Your task is to copy the stretch of lines in the records below that begins with the line containing "# Al3GaO6 (R3) in VASP: notebook, part 2 of 2" and ends with the line containing "### 4 Relaxation of cell and atoms, PBEsol", exactly as written, with nothing added.

- - - - - - -
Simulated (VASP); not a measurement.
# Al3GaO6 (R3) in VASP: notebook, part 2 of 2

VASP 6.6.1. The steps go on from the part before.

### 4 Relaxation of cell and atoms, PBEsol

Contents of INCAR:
- - - - - - -

» RESPONSE AREA
# Al3GaO6 (R3) in VASP: notebook, part 2 of 2

VASP 6.6.1. The steps go on from the part before.

### 4 Relaxation of cell and atoms, PBEsol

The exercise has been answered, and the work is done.